= = = = = = =

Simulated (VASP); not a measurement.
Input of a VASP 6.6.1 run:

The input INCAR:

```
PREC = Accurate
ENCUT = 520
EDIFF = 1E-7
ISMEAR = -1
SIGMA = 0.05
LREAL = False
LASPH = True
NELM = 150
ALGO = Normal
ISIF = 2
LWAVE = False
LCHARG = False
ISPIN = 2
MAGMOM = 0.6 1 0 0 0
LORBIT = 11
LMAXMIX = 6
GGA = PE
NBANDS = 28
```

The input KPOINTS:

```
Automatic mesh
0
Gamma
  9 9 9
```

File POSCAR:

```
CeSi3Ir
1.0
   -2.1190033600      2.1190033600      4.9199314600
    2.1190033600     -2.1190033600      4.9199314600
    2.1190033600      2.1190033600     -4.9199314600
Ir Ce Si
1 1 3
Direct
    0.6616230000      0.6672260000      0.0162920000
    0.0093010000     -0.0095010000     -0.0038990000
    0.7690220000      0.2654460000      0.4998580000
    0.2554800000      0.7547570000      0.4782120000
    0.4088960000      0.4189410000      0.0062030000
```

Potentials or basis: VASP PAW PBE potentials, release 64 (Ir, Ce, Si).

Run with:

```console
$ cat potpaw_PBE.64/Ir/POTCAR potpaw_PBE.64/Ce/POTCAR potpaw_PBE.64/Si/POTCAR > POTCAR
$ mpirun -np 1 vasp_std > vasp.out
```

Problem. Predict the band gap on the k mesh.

= = = = = = =

Requirement: Word for word, copy out the records.

Your response:
Simulated (VASP); not a measurement.
Input of a VASP 6.6.1 run:

The input INCAR:

```
PREC = Accurate
ENCUT = 520
EDIFF = 1E-7
ISMEAR = -1
SIGMA = 0.05
LREAL = False
LASPH = True
NELM = 150
ALGO = Normal
ISIF = 2
LWAVE = False
LCHARG = False
ISPIN = 2
MAGMOM = 0.6 1 0 0 0
LORBIT = 11
LMAXMIX = 6
GGA = PE
NBANDS = 28
```

The input KPOINTS:

```
Automatic mesh
0
Gamma
  9 9 9
```

File POSCAR:

```
CeSi3Ir
1.0
   -2.1190033600      2.1190033600      4.9199314600
    2.1190033600     -2.1190033600      4.9199314600
    2.1190033600      2.1190033600     -4.9199314600
Ir Ce Si
1 1 3
Direct
    0.6616230000      0.6672260000      0.0162920000
    0.0093010000     -0.0095010000     -0.0038990000
    0.7690220000      0.2654460000      0.4998580000
    0.2554800000      0.7547570000      0.4782120000
    0.4088960000      0.4189410000      0.0062030000
```

Potentials or basis: VASP PAW PBE potentials, release 64 (Ir, Ce, Si).

Run with:

```console
$ cat potpaw_PBE.64/Ir/POTCAR potpaw_PBE.64/Ce/POTCAR potpaw_PBE.64/Si/POTCAR > POTCAR
$ mpirun -np 1 vasp_std > vasp.out
```

Problem. Predict the band gap on the k mesh.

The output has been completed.